........
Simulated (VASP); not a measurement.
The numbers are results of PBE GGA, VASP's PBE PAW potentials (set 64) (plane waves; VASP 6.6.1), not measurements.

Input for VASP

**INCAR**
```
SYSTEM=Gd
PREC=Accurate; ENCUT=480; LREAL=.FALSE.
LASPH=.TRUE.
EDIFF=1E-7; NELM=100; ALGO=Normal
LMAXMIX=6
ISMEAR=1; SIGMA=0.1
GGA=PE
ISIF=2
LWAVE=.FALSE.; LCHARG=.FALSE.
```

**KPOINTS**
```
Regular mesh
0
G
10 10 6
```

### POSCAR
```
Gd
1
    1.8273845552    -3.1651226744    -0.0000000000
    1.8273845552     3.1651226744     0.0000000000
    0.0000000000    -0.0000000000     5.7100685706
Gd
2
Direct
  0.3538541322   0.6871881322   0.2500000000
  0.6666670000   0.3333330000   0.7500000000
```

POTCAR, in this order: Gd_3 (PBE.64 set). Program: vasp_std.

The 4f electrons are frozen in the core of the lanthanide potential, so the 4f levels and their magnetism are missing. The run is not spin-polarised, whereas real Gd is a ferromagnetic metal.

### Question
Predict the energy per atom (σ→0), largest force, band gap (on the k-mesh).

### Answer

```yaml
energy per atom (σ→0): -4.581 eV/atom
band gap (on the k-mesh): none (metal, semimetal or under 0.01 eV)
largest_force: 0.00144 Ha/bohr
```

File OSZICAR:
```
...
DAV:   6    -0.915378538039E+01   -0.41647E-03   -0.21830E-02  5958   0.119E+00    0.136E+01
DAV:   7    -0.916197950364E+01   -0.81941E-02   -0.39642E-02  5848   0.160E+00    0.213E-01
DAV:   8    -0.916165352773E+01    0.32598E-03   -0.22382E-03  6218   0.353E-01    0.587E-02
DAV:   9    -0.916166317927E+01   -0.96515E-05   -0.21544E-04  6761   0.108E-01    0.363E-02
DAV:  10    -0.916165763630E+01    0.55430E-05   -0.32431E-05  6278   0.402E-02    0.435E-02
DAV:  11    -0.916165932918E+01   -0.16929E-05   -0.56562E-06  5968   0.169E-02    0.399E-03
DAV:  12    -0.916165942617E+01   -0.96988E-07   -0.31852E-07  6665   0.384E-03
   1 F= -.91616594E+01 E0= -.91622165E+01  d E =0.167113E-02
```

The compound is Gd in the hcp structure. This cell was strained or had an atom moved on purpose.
........

▸ Action item: Each line from the top of the material above through the line containing "POTCAR, in this" must be output exactly, and no other line.

▸ Answer area:
Simulated (VASP); not a measurement.
The numbers are results of PBE GGA, VASP's PBE PAW potentials (set 64) (plane waves; VASP 6.6.1), not measurements.

Input for VASP

**INCAR**
```
SYSTEM=Gd
PREC=Accurate; ENCUT=480; LREAL=.FALSE.
LASPH=.TRUE.
EDIFF=1E-7; NELM=100; ALGO=Normal
LMAXMIX=6
ISMEAR=1; SIGMA=0.1
GGA=PE
ISIF=2
LWAVE=.FALSE.; LCHARG=.FALSE.
```

**KPOINTS**
```
Regular mesh
0
G
10 10 6
```

### POSCAR
```
Gd
1
    1.8273845552    -3.1651226744    -0.0000000000
    1.8273845552     3.1651226744     0.0000000000
    0.0000000000    -0.0000000000     5.7100685706
Gd
2
Direct
  0.3538541322   0.6871881322   0.2500000000
  0.6666670000   0.3333330000   0.7500000000
```

POTCAR, in this order: Gd_3 (PBE.64 set). Program: vasp_std.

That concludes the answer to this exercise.